Work task
Each of the following records is to be output exactly.

Raw data
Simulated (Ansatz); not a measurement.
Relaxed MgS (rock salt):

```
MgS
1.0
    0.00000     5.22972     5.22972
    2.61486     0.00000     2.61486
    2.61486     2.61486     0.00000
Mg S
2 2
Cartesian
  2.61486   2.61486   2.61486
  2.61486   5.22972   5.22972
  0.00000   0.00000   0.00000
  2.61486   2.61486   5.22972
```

Exercise solution
Simulated (Ansatz); not a measurement.
Relaxed MgS (rock salt):

```
MgS
1.0
    0.00000     5.22972     5.22972
    2.61486     0.00000     2.61486
    2.61486     2.61486     0.00000
Mg S
2 2
Cartesian
  2.61486   2.61486   2.61486
  2.61486   5.22972   5.22972
  0.00000   0.00000   0.00000
  2.61486   2.61486   5.22972
```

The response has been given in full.